§ Exercise
Only the lines from the start of the entries through the line with "- Cutoff: 520 eV" are wanted; please output them exactly.

§ Data listing
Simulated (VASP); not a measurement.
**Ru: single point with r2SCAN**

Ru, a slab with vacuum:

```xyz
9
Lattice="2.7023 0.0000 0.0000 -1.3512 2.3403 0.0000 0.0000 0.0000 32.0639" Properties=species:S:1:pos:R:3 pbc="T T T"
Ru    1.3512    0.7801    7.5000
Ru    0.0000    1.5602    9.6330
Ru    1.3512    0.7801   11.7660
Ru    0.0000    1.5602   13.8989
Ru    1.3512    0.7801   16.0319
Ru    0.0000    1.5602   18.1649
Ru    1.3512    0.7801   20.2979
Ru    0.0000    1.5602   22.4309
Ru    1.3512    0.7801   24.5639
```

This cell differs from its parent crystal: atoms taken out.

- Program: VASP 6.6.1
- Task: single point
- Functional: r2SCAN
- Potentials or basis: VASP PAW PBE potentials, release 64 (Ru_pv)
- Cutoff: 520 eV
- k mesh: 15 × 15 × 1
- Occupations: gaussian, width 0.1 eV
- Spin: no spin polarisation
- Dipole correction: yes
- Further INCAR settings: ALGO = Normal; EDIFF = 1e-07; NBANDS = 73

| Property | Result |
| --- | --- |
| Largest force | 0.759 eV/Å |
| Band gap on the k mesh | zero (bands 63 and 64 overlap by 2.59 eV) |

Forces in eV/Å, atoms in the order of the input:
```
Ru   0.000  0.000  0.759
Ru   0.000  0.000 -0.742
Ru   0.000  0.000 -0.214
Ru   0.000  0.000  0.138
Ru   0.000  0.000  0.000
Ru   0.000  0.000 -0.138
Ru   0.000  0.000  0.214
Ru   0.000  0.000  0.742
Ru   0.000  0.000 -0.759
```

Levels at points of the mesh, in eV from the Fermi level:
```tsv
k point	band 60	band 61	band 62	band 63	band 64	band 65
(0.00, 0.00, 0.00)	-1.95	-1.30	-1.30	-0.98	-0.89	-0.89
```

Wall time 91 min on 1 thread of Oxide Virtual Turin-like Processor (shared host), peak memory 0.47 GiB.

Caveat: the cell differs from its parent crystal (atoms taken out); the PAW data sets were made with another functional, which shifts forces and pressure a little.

§ Problem solution
Simulated (VASP); not a measurement.
**Ru: single point with r2SCAN**

Ru, a slab with vacuum:

```xyz
9
Lattice="2.7023 0.0000 0.0000 -1.3512 2.3403 0.0000 0.0000 0.0000 32.0639" Properties=species:S:1:pos:R:3 pbc="T T T"
Ru    1.3512    0.7801    7.5000
Ru    0.0000    1.5602    9.6330
Ru    1.3512    0.7801   11.7660
Ru    0.0000    1.5602   13.8989
Ru    1.3512    0.7801   16.0319
Ru    0.0000    1.5602   18.1649
Ru    1.3512    0.7801   20.2979
Ru    0.0000    1.5602   22.4309
Ru    1.3512    0.7801   24.5639
```

This cell differs from its parent crystal: atoms taken out.

- Program: VASP 6.6.1
- Task: single point
- Functional: r2SCAN
- Potentials or basis: VASP PAW PBE potentials, release 64 (Ru_pv)
- Cutoff: 520 eV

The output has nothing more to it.